◆ MATERIAL SHOWN ◆
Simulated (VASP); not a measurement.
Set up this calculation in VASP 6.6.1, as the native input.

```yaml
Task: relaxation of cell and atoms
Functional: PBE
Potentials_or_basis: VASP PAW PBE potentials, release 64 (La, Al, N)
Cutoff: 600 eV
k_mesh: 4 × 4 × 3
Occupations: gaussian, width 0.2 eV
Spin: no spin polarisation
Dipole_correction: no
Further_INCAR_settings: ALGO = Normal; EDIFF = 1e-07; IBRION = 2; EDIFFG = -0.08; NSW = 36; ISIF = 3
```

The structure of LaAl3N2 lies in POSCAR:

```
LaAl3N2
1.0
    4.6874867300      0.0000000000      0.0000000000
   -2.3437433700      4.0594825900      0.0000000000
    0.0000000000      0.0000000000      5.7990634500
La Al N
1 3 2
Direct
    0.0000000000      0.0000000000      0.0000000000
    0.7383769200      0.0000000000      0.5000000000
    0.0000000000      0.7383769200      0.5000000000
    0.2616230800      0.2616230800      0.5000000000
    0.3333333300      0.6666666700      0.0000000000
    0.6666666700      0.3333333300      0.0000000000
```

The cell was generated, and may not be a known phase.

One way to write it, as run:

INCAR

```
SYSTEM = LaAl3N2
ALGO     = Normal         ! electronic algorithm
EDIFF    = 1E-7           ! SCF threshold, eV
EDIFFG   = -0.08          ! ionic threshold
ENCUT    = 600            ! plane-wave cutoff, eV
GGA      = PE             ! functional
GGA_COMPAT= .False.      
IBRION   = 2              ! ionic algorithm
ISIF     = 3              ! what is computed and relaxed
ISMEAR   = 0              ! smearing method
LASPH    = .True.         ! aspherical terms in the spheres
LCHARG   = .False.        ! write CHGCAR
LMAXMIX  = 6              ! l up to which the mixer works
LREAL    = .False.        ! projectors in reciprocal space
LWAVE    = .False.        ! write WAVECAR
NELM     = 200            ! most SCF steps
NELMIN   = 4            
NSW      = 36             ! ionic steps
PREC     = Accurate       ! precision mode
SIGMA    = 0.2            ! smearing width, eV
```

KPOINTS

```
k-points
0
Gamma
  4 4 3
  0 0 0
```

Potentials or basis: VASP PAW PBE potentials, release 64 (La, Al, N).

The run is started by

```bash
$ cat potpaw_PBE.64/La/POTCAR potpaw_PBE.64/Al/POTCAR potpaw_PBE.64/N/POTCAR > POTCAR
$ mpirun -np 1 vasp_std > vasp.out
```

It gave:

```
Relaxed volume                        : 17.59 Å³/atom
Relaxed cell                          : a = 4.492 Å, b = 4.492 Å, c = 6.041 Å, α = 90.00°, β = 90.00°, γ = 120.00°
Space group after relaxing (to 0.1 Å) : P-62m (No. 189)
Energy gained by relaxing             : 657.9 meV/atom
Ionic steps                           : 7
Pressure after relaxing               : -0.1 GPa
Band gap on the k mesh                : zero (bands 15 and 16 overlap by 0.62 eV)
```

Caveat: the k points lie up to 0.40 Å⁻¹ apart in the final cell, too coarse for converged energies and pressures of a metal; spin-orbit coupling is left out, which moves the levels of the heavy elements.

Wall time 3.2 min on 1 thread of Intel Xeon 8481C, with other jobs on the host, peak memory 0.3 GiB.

◆ WORK TASK ◆
Starting at the first line of the data above, please restate word for word every line up to and including the one that holds "The structure of", and add nothing else.

◆ TASK OUTPUT ◆
Simulated (VASP); not a measurement.
Set up this calculation in VASP 6.6.1, as the native input.

```yaml
Task: relaxation of cell and atoms
Functional: PBE
Potentials_or_basis: VASP PAW PBE potentials, release 64 (La, Al, N)
Cutoff: 600 eV
k_mesh: 4 × 4 × 3
Occupations: gaussian, width 0.2 eV
Spin: no spin polarisation
Dipole_correction: no
Further_INCAR_settings: ALGO = Normal; EDIFF = 1e-07; IBRION = 2; EDIFFG = -0.08; NSW = 36; ISIF = 3
```

The structure of LaAl3N2 lies in POSCAR:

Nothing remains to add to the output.